BEGIN Data excerpts

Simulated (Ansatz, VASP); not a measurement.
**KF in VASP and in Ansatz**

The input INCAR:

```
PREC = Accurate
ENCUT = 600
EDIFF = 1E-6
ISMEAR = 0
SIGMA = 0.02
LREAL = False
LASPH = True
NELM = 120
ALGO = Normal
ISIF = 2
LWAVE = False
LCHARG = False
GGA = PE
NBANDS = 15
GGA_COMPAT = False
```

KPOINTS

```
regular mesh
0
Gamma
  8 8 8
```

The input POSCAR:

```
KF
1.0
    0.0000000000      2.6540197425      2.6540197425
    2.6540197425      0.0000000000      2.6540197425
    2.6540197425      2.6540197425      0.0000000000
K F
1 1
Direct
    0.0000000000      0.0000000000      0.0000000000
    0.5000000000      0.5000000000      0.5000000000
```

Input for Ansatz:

END Data excerpts

_Assigned task_: All of the entries above need to be reproduced exactly.

_Problem solution_:
Simulated (Ansatz, VASP); not a measurement.
**KF in VASP and in Ansatz**

The input INCAR:

```
PREC = Accurate
ENCUT = 600
EDIFF = 1E-6
ISMEAR = 0
SIGMA = 0.02
LREAL = False
LASPH = True
NELM = 120
ALGO = Normal
ISIF = 2
LWAVE = False
LCHARG = False
GGA = PE
NBANDS = 15
GGA_COMPAT = False
```

KPOINTS

```
regular mesh
0
Gamma
  8 8 8
```

The input POSCAR:

```
KF
1.0
    0.0000000000      2.6540197425      2.6540197425
    2.6540197425      0.0000000000      2.6540197425
    2.6540197425      2.6540197425      0.0000000000
K F
1 1
Direct
    0.0000000000      0.0000000000      0.0000000000
    0.5000000000      0.5000000000      0.5000000000
```

Input for Ansatz:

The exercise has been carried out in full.